= Assignment =
Please restate the listing that follows without changing anything.

= Data to examine =
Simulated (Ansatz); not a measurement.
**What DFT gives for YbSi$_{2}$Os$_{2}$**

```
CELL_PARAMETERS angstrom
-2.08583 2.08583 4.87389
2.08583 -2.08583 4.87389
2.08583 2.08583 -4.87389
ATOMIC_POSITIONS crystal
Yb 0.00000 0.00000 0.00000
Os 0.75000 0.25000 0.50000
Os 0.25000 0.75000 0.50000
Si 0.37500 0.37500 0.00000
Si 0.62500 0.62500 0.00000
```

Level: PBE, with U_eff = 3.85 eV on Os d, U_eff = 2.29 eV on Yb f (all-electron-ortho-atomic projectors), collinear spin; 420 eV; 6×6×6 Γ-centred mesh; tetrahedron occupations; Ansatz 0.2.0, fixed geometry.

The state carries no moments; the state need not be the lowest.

= Exercise output =
Simulated (Ansatz); not a measurement.
**What DFT gives for YbSi$_{2}$Os$_{2}$**

```
CELL_PARAMETERS angstrom
-2.08583 2.08583 4.87389
2.08583 -2.08583 4.87389
2.08583 2.08583 -4.87389
ATOMIC_POSITIONS crystal
Yb 0.00000 0.00000 0.00000
Os 0.75000 0.25000 0.50000
Os 0.25000 0.75000 0.50000
Si 0.37500 0.37500 0.00000
Si 0.62500 0.62500 0.00000
```

Level: PBE, with U_eff = 3.85 eV on Os d, U_eff = 2.29 eV on Yb f (all-electron-ortho-atomic projectors), collinear spin; 420 eV; 6×6×6 Γ-centred mesh; tetrahedron occupations; Ansatz 0.2.0, fixed geometry.

The state carries no moments; the state need not be the lowest.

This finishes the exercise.